[Start of section]

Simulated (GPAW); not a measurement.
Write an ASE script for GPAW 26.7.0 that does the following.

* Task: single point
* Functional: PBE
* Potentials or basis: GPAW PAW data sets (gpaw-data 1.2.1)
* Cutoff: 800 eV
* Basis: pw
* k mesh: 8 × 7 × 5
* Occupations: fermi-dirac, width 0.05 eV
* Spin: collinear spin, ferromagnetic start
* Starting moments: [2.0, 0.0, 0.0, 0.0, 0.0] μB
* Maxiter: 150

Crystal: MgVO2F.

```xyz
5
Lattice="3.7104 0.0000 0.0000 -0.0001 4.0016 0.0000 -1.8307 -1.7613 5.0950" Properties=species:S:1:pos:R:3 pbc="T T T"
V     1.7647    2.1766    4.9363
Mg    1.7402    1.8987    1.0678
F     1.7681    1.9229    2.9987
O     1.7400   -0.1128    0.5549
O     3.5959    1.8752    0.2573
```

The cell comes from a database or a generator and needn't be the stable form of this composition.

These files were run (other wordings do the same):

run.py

[End of section]

— ACTION ITEM —
Exactly as written, transcribe each line of the data.

— TASK RESPONSE —
Simulated (GPAW); not a measurement.
Write an ASE script for GPAW 26.7.0 that does the following.

* Task: single point
* Functional: PBE
* Potentials or basis: GPAW PAW data sets (gpaw-data 1.2.1)
* Cutoff: 800 eV
* Basis: pw
* k mesh: 8 × 7 × 5
* Occupations: fermi-dirac, width 0.05 eV
* Spin: collinear spin, ferromagnetic start
* Starting moments: [2.0, 0.0, 0.0, 0.0, 0.0] μB
* Maxiter: 150

Crystal: MgVO2F.

```xyz
5
Lattice="3.7104 0.0000 0.0000 -0.0001 4.0016 0.0000 -1.8307 -1.7613 5.0950" Properties=species:S:1:pos:R:3 pbc="T T T"
V     1.7647    2.1766    4.9363
Mg    1.7402    1.8987    1.0678
F     1.7681    1.9229    2.9987
O     1.7400   -0.1128    0.5549
O     3.5959    1.8752    0.2573
```

The cell comes from a database or a generator and needn't be the stable form of this composition.

These files were run (other wordings do the same):

run.py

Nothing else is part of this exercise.